▶ **Brief**
Return, exactly and in full, the lines of the records below starting at the one with "## NiO, thickness series" and ending at the one with "Free-standing slabs normal", and no other lines.

▶ **Given information**
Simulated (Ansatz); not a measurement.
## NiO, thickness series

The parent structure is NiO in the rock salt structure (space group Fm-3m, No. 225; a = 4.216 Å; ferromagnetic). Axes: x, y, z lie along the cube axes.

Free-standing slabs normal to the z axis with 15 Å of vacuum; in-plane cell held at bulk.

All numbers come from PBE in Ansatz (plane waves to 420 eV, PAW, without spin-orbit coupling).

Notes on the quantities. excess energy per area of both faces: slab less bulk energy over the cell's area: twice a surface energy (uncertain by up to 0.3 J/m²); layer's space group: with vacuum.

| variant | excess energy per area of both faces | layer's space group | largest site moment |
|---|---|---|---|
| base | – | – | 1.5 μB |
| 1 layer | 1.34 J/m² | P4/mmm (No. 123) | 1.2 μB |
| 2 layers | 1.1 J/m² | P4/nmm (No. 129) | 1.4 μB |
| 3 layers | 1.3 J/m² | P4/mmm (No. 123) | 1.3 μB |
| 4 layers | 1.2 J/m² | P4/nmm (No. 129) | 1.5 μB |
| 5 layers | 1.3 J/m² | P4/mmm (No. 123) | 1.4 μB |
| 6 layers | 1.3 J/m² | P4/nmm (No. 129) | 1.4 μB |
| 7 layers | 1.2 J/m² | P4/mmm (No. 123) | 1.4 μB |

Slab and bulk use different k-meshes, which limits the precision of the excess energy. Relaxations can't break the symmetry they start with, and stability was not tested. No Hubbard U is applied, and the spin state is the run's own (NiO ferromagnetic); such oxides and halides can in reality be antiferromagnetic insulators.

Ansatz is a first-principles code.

▶ **Exercise result**
## NiO, thickness series

The parent structure is NiO in the rock salt structure (space group Fm-3m, No. 225; a = 4.216 Å; ferromagnetic). Axes: x, y, z lie along the cube axes.

Free-standing slabs normal to the z axis with 15 Å of vacuum; in-plane cell held at bulk.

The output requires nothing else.